Data under study Start Marker

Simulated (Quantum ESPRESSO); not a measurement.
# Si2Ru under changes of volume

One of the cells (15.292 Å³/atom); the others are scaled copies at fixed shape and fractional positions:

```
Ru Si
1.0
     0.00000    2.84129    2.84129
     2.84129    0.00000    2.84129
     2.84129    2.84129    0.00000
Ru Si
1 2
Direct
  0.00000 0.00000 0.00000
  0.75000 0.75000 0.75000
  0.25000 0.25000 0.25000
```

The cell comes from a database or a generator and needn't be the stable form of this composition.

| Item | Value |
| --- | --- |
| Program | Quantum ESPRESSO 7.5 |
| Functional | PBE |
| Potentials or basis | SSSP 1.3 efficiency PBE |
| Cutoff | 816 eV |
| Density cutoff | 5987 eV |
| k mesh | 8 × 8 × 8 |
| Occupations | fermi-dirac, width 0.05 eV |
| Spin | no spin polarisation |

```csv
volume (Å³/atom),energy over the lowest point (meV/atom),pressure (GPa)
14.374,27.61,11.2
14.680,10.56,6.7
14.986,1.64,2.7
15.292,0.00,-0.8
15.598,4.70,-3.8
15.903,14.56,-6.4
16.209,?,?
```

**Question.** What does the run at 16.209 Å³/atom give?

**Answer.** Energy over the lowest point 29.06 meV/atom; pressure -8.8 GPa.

Data under study End Marker

[Task item]
Your task is to repeat each of the records above exactly.

[Task answer]
Simulated (Quantum ESPRESSO); not a measurement.
# Si2Ru under changes of volume

One of the cells (15.292 Å³/atom); the others are scaled copies at fixed shape and fractional positions:

```
Ru Si
1.0
     0.00000    2.84129    2.84129
     2.84129    0.00000    2.84129
     2.84129    2.84129    0.00000
Ru Si
1 2
Direct
  0.00000 0.00000 0.00000
  0.75000 0.75000 0.75000
  0.25000 0.25000 0.25000
```

The cell comes from a database or a generator and needn't be the stable form of this composition.

| Item | Value |
| --- | --- |
| Program | Quantum ESPRESSO 7.5 |
| Functional | PBE |
| Potentials or basis | SSSP 1.3 efficiency PBE |
| Cutoff | 816 eV |
| Density cutoff | 5987 eV |
| k mesh | 8 × 8 × 8 |
| Occupations | fermi-dirac, width 0.05 eV |
| Spin | no spin polarisation |

```csv
volume (Å³/atom),energy over the lowest point (meV/atom),pressure (GPa)
14.374,27.61,11.2
14.680,10.56,6.7
14.986,1.64,2.7
15.292,0.00,-0.8
15.598,4.70,-3.8
15.903,14.56,-6.4
16.209,?,?
```

**Question.** What does the run at 16.209 Å³/atom give?

**Answer.** Energy over the lowest point 29.06 meV/atom; pressure -8.8 GPa.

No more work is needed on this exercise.